◆ Brief:
Reproduce exactly the lines that run from the start of the records below to the line with "Question: Estimate the", inclusive.

+-------+

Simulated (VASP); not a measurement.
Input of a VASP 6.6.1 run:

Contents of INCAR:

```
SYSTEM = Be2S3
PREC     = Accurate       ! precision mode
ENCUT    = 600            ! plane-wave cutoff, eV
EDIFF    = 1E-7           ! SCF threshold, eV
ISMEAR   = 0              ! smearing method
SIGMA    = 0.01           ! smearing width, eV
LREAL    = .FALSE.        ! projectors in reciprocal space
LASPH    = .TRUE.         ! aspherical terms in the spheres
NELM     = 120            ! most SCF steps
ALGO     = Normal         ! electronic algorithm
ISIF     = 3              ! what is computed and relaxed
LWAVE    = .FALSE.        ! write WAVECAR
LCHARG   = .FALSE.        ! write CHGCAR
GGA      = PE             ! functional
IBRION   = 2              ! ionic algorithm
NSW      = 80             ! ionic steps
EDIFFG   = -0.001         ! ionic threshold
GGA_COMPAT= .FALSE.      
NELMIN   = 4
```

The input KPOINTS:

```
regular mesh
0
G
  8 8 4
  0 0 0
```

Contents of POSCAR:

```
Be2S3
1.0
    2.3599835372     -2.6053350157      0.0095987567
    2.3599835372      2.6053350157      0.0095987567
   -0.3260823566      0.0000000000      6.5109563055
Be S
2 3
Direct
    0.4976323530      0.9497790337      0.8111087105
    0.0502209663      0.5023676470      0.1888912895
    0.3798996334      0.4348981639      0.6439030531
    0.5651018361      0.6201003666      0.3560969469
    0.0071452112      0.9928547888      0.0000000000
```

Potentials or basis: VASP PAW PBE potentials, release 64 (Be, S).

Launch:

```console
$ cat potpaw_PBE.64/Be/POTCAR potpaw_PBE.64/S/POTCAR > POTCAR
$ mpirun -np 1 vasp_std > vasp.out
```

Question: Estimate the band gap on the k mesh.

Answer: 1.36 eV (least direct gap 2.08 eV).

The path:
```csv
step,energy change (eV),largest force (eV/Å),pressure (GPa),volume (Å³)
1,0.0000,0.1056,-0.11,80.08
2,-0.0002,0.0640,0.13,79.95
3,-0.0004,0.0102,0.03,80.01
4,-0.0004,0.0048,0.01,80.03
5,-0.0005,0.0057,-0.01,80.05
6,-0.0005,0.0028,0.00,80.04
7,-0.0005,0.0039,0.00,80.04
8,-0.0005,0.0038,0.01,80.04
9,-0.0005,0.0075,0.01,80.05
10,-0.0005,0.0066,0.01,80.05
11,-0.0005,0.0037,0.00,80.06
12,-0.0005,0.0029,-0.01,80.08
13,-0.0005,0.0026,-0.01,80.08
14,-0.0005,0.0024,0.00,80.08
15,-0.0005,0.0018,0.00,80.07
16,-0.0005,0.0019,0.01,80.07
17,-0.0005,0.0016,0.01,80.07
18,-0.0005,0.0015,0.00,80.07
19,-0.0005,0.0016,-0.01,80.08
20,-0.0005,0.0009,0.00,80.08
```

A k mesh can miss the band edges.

+-------+

◆ Expected answer:
Simulated (VASP); not a measurement.
Input of a VASP 6.6.1 run:

Contents of INCAR:

```
SYSTEM = Be2S3
PREC     = Accurate       ! precision mode
ENCUT    = 600            ! plane-wave cutoff, eV
EDIFF    = 1E-7           ! SCF threshold, eV
ISMEAR   = 0              ! smearing method
SIGMA    = 0.01           ! smearing width, eV
LREAL    = .FALSE.        ! projectors in reciprocal space
LASPH    = .TRUE.         ! aspherical terms in the spheres
NELM     = 120            ! most SCF steps
ALGO     = Normal         ! electronic algorithm
ISIF     = 3              ! what is computed and relaxed
LWAVE    = .FALSE.        ! write WAVECAR
LCHARG   = .FALSE.        ! write CHGCAR
GGA      = PE             ! functional
IBRION   = 2              ! ionic algorithm
NSW      = 80             ! ionic steps
EDIFFG   = -0.001         ! ionic threshold
GGA_COMPAT= .FALSE.      
NELMIN   = 4
```

The input KPOINTS:

```
regular mesh
0
G
  8 8 4
  0 0 0
```

Contents of POSCAR:

```
Be2S3
1.0
    2.3599835372     -2.6053350157      0.0095987567
    2.3599835372      2.6053350157      0.0095987567
   -0.3260823566      0.0000000000      6.5109563055
Be S
2 3
Direct
    0.4976323530      0.9497790337      0.8111087105
    0.0502209663      0.5023676470      0.1888912895
    0.3798996334      0.4348981639      0.6439030531
    0.5651018361      0.6201003666      0.3560969469
    0.0071452112      0.9928547888      0.0000000000
```

Potentials or basis: VASP PAW PBE potentials, release 64 (Be, S).

Launch:

```console
$ cat potpaw_PBE.64/Be/POTCAR potpaw_PBE.64/S/POTCAR > POTCAR
$ mpirun -np 1 vasp_std > vasp.out
```

Question: Estimate the band gap on the k mesh.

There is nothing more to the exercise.